Action item - Please reproduce the listing in full, exactly as given.

-- Opening Marker --

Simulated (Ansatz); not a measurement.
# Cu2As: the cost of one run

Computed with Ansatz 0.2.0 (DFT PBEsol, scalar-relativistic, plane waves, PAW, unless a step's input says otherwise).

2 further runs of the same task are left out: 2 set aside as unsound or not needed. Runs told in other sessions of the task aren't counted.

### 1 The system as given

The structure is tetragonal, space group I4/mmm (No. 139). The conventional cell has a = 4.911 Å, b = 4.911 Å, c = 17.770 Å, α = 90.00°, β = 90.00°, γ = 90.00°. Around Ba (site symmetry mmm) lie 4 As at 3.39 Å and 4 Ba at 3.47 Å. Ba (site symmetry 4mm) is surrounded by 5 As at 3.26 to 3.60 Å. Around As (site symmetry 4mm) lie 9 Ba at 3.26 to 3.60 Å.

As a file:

-- Closing Marker --

Task solution -
Simulated (Ansatz); not a measurement.
# Cu2As: the cost of one run

Computed with Ansatz 0.2.0 (DFT PBEsol, scalar-relativistic, plane waves, PAW, unless a step's input says otherwise).

2 further runs of the same task are left out: 2 set aside as unsound or not needed. Runs told in other sessions of the task aren't counted.

### 1 The system as given

The structure is tetragonal, space group I4/mmm (No. 139). The conventional cell has a = 4.911 Å, b = 4.911 Å, c = 17.770 Å, α = 90.00°, β = 90.00°, γ = 90.00°. Around Ba (site symmetry mmm) lie 4 As at 3.39 Å and 4 Ba at 3.47 Å. Ba (site symmetry 4mm) is surrounded by 5 As at 3.26 to 3.60 Å. Around As (site symmetry 4mm) lie 9 Ba at 3.26 to 3.60 Å.

As a file:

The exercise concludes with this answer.